• _ASSIGNED TASK_
From the entries that follow, copy exactly the lines beginning at the line holding "V₀ = 10.88 Å³/atom, B₀ = 207 GPa, B′ = 4.2." and continuing through the line holding "The workflow started".

• _ENTRIES PROVIDED_
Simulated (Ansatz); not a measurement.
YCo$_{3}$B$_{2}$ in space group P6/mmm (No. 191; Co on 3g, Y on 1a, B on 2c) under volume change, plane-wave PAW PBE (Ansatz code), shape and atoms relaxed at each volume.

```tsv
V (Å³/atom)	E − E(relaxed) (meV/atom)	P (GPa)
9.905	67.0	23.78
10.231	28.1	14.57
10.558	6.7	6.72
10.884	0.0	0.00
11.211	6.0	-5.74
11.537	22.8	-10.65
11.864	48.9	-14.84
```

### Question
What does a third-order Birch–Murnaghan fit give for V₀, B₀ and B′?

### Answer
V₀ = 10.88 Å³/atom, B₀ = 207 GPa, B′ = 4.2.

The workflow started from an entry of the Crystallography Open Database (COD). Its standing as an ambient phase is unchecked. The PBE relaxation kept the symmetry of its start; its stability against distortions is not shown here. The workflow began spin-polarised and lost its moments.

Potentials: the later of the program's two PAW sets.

• _WRITTEN RESPONSE_
V₀ = 10.88 Å³/atom, B₀ = 207 GPa, B′ = 4.2.

The workflow started from an entry of the Crystallography Open Database (COD). Its standing as an ambient phase is unchecked. The PBE relaxation kept the symmetry of its start; its stability against distortions is not shown here. The workflow began spin-polarised and lost its moments.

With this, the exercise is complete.